◆ **Task item**
Present the following entries again, word for word and in full.

◆ **Data listing**
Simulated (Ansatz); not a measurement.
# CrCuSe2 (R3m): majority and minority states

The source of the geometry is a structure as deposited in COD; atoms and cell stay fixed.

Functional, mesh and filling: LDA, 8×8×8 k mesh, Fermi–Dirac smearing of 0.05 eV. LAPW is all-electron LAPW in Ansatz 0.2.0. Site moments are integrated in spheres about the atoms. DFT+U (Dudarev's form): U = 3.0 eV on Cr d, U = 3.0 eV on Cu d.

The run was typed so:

◆ **Worked solution**
Simulated (Ansatz); not a measurement.
# CrCuSe2 (R3m): majority and minority states

The source of the geometry is a structure as deposited in COD; atoms and cell stay fixed.

Functional, mesh and filling: LDA, 8×8×8 k mesh, Fermi–Dirac smearing of 0.05 eV. LAPW is all-electron LAPW in Ansatz 0.2.0. Site moments are integrated in spheres about the atoms. DFT+U (Dudarev's form): U = 3.0 eV on Cr d, U = 3.0 eV on Cu d.

The run was typed so:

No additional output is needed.